= ASSIGNED TASK =
The first line of the entries below, the line containing "In on the Ca site in CaO, a", and every line between them should be repeated exactly, and nothing else.

------ RECORDED INFORMATION ------

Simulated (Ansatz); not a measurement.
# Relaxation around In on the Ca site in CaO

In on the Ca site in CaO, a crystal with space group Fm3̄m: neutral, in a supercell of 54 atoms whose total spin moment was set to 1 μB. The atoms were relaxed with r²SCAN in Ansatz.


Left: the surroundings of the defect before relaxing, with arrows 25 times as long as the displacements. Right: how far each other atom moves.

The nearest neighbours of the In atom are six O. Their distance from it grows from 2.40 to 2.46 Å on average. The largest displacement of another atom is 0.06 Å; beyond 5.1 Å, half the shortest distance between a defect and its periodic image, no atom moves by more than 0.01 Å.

------

= YOUR SOLUTION =
Simulated (Ansatz); not a measurement.
# Relaxation around In on the Ca site in CaO

In on the Ca site in CaO, a crystal with space group Fm3̄m: neutral, in a supercell of 54 atoms whose total spin moment was set to 1 μB. The atoms were relaxed with r²SCAN in Ansatz.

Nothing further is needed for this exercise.